____ Source information
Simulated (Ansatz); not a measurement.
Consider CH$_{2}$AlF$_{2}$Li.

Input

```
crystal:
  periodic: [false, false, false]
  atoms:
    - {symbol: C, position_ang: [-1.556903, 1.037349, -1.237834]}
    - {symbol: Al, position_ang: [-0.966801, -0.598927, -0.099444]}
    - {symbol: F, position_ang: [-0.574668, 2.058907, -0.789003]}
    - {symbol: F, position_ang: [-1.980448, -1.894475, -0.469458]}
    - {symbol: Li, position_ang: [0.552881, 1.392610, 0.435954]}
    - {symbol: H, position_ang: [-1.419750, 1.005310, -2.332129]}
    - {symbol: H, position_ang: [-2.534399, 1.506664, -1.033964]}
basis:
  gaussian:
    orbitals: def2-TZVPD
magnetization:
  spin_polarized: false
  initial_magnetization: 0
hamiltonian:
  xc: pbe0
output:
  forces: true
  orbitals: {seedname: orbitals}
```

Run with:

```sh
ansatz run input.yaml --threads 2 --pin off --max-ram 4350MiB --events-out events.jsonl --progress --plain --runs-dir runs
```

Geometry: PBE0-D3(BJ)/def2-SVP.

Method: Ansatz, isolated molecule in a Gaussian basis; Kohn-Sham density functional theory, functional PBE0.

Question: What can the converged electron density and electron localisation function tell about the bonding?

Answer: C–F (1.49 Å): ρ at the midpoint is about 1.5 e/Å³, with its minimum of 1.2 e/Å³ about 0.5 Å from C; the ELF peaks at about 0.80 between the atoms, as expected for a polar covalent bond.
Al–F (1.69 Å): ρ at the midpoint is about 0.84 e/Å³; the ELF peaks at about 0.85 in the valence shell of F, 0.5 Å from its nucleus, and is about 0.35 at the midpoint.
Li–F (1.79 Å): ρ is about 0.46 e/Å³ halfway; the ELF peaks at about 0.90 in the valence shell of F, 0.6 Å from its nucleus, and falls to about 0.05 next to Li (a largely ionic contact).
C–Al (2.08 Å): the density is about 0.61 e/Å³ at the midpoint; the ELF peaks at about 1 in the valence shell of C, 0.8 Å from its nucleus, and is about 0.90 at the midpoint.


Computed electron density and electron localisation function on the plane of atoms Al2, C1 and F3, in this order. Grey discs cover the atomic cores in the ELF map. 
________

- Action item: Please return every line from the first one in the records above down to the line containing "C–Al (2.08 Å): the", including both, exactly as written and nothing more.

- Response area:
Simulated (Ansatz); not a measurement.
Consider CH$_{2}$AlF$_{2}$Li.

Input

```
crystal:
  periodic: [false, false, false]
  atoms:
    - {symbol: C, position_ang: [-1.556903, 1.037349, -1.237834]}
    - {symbol: Al, position_ang: [-0.966801, -0.598927, -0.099444]}
    - {symbol: F, position_ang: [-0.574668, 2.058907, -0.789003]}
    - {symbol: F, position_ang: [-1.980448, -1.894475, -0.469458]}
    - {symbol: Li, position_ang: [0.552881, 1.392610, 0.435954]}
    - {symbol: H, position_ang: [-1.419750, 1.005310, -2.332129]}
    - {symbol: H, position_ang: [-2.534399, 1.506664, -1.033964]}
basis:
  gaussian:
    orbitals: def2-TZVPD
magnetization:
  spin_polarized: false
  initial_magnetization: 0
hamiltonian:
  xc: pbe0
output:
  forces: true
  orbitals: {seedname: orbitals}
```

Run with:

```sh
ansatz run input.yaml --threads 2 --pin off --max-ram 4350MiB --events-out events.jsonl --progress --plain --runs-dir runs
```

Geometry: PBE0-D3(BJ)/def2-SVP.

Method: Ansatz, isolated molecule in a Gaussian basis; Kohn-Sham density functional theory, functional PBE0.

Question: What can the converged electron density and electron localisation function tell about the bonding?

Answer: C–F (1.49 Å): ρ at the midpoint is about 1.5 e/Å³, with its minimum of 1.2 e/Å³ about 0.5 Å from C; the ELF peaks at about 0.80 between the atoms, as expected for a polar covalent bond.
Al–F (1.69 Å): ρ at the midpoint is about 0.84 e/Å³; the ELF peaks at about 0.85 in the valence shell of F, 0.5 Å from its nucleus, and is about 0.35 at the midpoint.
Li–F (1.79 Å): ρ is about 0.46 e/Å³ halfway; the ELF peaks at about 0.90 in the valence shell of F, 0.6 Å from its nucleus, and falls to about 0.05 next to Li (a largely ionic contact).
C–Al (2.08 Å): the density is about 0.61 e/Å³ at the midpoint; the ELF peaks at about 1 in the valence shell of C, 0.8 Å from its nucleus, and is about 0.90 at the midpoint.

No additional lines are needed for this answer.